**Work request**
Give back exactly the lines that run from the beginning of the entries to the line containing "Q: How does", both included, and nothing else.

**Source data**
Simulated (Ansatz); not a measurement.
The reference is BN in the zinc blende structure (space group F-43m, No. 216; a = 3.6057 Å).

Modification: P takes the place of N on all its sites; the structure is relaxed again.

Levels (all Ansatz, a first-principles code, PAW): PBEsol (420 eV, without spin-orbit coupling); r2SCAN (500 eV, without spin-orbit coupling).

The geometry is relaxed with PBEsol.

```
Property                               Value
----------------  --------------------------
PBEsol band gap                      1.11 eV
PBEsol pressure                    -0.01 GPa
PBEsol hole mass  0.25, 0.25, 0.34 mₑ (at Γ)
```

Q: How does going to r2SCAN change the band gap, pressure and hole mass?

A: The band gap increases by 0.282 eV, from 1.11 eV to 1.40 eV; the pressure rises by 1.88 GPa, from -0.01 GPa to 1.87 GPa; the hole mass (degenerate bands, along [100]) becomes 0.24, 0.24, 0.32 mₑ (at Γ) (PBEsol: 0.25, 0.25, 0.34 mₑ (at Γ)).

**Answer space**
Simulated (Ansatz); not a measurement.
The reference is BN in the zinc blende structure (space group F-43m, No. 216; a = 3.6057 Å).

Modification: P takes the place of N on all its sites; the structure is relaxed again.

Levels (all Ansatz, a first-principles code, PAW): PBEsol (420 eV, without spin-orbit coupling); r2SCAN (500 eV, without spin-orbit coupling).

The geometry is relaxed with PBEsol.

```
Property                               Value
----------------  --------------------------
PBEsol band gap                      1.11 eV
PBEsol pressure                    -0.01 GPa
PBEsol hole mass  0.25, 0.25, 0.34 mₑ (at Γ)
```

Q: How does going to r2SCAN change the band gap, pressure and hole mass?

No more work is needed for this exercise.